Assigned task> Starting at the first line of the data below, write out each line exactly until you reach the line containing "## 1. The system", and include that line too.

Data to examine>
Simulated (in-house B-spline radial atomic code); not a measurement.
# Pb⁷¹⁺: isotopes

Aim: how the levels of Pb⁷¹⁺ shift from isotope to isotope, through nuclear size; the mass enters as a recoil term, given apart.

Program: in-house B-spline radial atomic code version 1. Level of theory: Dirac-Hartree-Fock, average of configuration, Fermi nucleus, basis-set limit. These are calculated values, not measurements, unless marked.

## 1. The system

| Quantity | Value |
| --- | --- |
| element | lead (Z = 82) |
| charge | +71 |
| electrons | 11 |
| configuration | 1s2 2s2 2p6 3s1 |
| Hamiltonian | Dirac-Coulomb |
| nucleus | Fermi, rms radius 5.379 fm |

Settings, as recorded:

Exercise result>
Simulated (in-house B-spline radial atomic code); not a measurement.
# Pb⁷¹⁺: isotopes

Aim: how the levels of Pb⁷¹⁺ shift from isotope to isotope, through nuclear size; the mass enters as a recoil term, given apart.

Program: in-house B-spline radial atomic code version 1. Level of theory: Dirac-Hartree-Fock, average of configuration, Fermi nucleus, basis-set limit. These are calculated values, not measurements, unless marked.

## 1. The system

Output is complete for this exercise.